-------------------------

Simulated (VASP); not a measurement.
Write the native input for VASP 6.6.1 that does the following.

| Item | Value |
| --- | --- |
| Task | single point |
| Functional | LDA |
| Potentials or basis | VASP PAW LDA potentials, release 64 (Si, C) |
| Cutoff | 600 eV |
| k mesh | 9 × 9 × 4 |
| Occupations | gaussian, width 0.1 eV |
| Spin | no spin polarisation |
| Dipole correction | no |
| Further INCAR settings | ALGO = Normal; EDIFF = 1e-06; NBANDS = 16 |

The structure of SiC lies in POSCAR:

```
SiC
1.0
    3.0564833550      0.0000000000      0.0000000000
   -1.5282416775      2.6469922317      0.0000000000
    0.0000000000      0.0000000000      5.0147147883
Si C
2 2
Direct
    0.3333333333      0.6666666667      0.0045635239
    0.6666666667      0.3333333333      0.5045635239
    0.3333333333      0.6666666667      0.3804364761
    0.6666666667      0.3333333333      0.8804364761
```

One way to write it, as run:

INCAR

-------------------------

All of the material must be written out again exactly.

Task output >>
Simulated (VASP); not a measurement.
Write the native input for VASP 6.6.1 that does the following.

| Item | Value |
| --- | --- |
| Task | single point |
| Functional | LDA |
| Potentials or basis | VASP PAW LDA potentials, release 64 (Si, C) |
| Cutoff | 600 eV |
| k mesh | 9 × 9 × 4 |
| Occupations | gaussian, width 0.1 eV |
| Spin | no spin polarisation |
| Dipole correction | no |
| Further INCAR settings | ALGO = Normal; EDIFF = 1e-06; NBANDS = 16 |

The structure of SiC lies in POSCAR:

```
SiC
1.0
    3.0564833550      0.0000000000      0.0000000000
   -1.5282416775      2.6469922317      0.0000000000
    0.0000000000      0.0000000000      5.0147147883
Si C
2 2
Direct
    0.3333333333      0.6666666667      0.0045635239
    0.6666666667      0.3333333333      0.5045635239
    0.3333333333      0.6666666667      0.3804364761
    0.6666666667      0.3333333333      0.8804364761
```

One way to write it, as run:

INCAR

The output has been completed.